****************

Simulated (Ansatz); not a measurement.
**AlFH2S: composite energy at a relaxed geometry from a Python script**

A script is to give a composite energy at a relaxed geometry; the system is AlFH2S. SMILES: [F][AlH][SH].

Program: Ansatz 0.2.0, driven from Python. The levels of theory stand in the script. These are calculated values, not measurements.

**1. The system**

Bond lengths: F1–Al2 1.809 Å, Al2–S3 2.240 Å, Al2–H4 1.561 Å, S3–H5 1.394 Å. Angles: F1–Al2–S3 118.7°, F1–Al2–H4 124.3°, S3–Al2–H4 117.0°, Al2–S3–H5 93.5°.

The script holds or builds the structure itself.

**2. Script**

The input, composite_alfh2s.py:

****************

REQUIRED ACTION: Each of the entries above needs to be given again exactly.

RESPONSE:
Simulated (Ansatz); not a measurement.
**AlFH2S: composite energy at a relaxed geometry from a Python script**

A script is to give a composite energy at a relaxed geometry; the system is AlFH2S. SMILES: [F][AlH][SH].

Program: Ansatz 0.2.0, driven from Python. The levels of theory stand in the script. These are calculated values, not measurements.

**1. The system**

Bond lengths: F1–Al2 1.809 Å, Al2–S3 2.240 Å, Al2–H4 1.561 Å, S3–H5 1.394 Å. Angles: F1–Al2–S3 118.7°, F1–Al2–H4 124.3°, S3–Al2–H4 117.0°, Al2–S3–H5 93.5°.

The script holds or builds the structure itself.

**2. Script**

The input, composite_alfh2s.py:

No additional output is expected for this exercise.